Requirement: Take the material below from its first line through the line containing "[Logs are printed" and, please, write those lines again exactly.

Records shown:
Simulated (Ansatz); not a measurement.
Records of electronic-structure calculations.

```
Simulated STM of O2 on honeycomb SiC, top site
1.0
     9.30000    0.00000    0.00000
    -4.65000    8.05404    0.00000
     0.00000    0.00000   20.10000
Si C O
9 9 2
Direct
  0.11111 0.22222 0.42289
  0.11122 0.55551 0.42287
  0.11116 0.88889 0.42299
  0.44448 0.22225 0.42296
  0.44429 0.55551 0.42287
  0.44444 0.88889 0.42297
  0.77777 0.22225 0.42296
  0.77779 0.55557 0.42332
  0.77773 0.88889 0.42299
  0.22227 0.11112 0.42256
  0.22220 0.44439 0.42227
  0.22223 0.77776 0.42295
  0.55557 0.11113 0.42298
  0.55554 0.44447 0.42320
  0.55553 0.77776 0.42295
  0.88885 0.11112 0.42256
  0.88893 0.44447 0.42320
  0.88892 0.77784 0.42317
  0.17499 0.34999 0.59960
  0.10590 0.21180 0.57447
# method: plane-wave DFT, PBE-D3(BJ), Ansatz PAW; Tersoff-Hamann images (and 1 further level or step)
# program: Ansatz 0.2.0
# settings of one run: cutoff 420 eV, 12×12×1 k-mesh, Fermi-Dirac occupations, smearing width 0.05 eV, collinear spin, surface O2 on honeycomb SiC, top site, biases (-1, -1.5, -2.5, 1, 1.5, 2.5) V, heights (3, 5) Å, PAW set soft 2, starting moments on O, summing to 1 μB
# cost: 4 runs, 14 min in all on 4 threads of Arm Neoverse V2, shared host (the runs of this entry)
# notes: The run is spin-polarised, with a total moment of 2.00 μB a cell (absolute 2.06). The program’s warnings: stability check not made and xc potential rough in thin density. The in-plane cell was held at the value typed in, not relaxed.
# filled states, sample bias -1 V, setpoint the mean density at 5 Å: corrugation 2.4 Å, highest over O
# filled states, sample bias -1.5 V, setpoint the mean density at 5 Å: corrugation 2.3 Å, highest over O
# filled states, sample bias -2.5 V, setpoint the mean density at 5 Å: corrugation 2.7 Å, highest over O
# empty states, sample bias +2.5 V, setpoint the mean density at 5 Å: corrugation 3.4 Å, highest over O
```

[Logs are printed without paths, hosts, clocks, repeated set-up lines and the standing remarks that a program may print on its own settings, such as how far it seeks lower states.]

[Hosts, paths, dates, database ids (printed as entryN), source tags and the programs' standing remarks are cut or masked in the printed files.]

Exercise solution:
Simulated (Ansatz); not a measurement.
Records of electronic-structure calculations.

```
Simulated STM of O2 on honeycomb SiC, top site
1.0
     9.30000    0.00000    0.00000
    -4.65000    8.05404    0.00000
     0.00000    0.00000   20.10000
Si C O
9 9 2
Direct
  0.11111 0.22222 0.42289
  0.11122 0.55551 0.42287
  0.11116 0.88889 0.42299
  0.44448 0.22225 0.42296
  0.44429 0.55551 0.42287
  0.44444 0.88889 0.42297
  0.77777 0.22225 0.42296
  0.77779 0.55557 0.42332
  0.77773 0.88889 0.42299
  0.22227 0.11112 0.42256
  0.22220 0.44439 0.42227
  0.22223 0.77776 0.42295
  0.55557 0.11113 0.42298
  0.55554 0.44447 0.42320
  0.55553 0.77776 0.42295
  0.88885 0.11112 0.42256
  0.88893 0.44447 0.42320
  0.88892 0.77784 0.42317
  0.17499 0.34999 0.59960
  0.10590 0.21180 0.57447
# method: plane-wave DFT, PBE-D3(BJ), Ansatz PAW; Tersoff-Hamann images (and 1 further level or step)
# program: Ansatz 0.2.0
# settings of one run: cutoff 420 eV, 12×12×1 k-mesh, Fermi-Dirac occupations, smearing width 0.05 eV, collinear spin, surface O2 on honeycomb SiC, top site, biases (-1, -1.5, -2.5, 1, 1.5, 2.5) V, heights (3, 5) Å, PAW set soft 2, starting moments on O, summing to 1 μB
# cost: 4 runs, 14 min in all on 4 threads of Arm Neoverse V2, shared host (the runs of this entry)
# notes: The run is spin-polarised, with a total moment of 2.00 μB a cell (absolute 2.06). The program’s warnings: stability check not made and xc potential rough in thin density. The in-plane cell was held at the value typed in, not relaxed.
# filled states, sample bias -1 V, setpoint the mean density at 5 Å: corrugation 2.4 Å, highest over O
# filled states, sample bias -1.5 V, setpoint the mean density at 5 Å: corrugation 2.3 Å, highest over O
# filled states, sample bias -2.5 V, setpoint the mean density at 5 Å: corrugation 2.7 Å, highest over O
# empty states, sample bias +2.5 V, setpoint the mean density at 5 Å: corrugation 3.4 Å, highest over O
```

[Logs are printed without paths, hosts, clocks, repeated set-up lines and the standing remarks that a program may print on its own settings, such as how far it seeks lower states.]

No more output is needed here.